### Information
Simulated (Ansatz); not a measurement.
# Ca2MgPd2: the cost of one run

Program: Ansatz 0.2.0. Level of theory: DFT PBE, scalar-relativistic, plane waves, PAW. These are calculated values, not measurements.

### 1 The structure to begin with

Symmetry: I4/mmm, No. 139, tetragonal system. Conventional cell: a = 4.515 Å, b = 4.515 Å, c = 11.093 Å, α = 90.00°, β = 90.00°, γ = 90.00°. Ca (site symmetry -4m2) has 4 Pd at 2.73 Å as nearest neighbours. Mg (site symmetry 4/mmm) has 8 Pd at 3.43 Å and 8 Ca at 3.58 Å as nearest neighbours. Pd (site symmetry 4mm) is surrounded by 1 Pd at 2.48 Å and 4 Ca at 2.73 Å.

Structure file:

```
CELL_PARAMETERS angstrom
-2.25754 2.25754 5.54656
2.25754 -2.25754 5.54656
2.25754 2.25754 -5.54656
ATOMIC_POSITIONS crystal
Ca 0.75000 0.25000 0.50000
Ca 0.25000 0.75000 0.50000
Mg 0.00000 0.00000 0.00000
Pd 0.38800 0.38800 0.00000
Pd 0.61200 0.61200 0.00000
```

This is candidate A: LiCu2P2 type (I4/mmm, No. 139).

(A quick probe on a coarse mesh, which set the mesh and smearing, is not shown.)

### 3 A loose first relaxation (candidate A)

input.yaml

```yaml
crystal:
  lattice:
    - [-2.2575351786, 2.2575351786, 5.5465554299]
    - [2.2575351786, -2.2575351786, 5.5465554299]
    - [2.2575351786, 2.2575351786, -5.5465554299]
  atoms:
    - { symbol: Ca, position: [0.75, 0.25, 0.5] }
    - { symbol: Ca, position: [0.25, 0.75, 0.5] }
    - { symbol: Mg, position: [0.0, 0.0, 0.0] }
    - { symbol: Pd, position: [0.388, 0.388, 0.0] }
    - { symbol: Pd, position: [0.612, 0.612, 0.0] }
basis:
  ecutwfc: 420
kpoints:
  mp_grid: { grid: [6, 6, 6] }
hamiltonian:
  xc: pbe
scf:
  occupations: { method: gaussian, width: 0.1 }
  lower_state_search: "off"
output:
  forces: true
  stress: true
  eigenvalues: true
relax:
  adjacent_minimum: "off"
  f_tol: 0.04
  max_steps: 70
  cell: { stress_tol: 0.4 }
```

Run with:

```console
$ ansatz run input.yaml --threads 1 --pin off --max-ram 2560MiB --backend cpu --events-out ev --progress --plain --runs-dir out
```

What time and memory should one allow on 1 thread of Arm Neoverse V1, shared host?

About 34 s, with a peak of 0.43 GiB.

### Task item
Everything from the first line above through the line that contains "### 1 The structure to begin with" should be duplicated exactly, please, and nothing beyond it.

### Written answer
Simulated (Ansatz); not a measurement.
# Ca2MgPd2: the cost of one run

Program: Ansatz 0.2.0. Level of theory: DFT PBE, scalar-relativistic, plane waves, PAW. These are calculated values, not measurements.

### 1 The structure to begin with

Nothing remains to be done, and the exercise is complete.